STORED DATA Block Start

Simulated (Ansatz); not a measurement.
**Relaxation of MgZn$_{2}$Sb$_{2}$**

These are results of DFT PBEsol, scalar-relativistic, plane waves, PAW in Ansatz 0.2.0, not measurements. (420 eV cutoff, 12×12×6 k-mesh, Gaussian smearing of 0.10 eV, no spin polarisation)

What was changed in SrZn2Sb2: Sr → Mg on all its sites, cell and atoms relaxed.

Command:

STORED DATA Block End

The response should be an exact repeat of the data above.

Simulated (Ansatz); not a measurement.
**Relaxation of MgZn$_{2}$Sb$_{2}$**

These are results of DFT PBEsol, scalar-relativistic, plane waves, PAW in Ansatz 0.2.0, not measurements. (420 eV cutoff, 12×12×6 k-mesh, Gaussian smearing of 0.10 eV, no spin polarisation)

What was changed in SrZn2Sb2: Sr → Mg on all its sites, cell and atoms relaxed.

Command:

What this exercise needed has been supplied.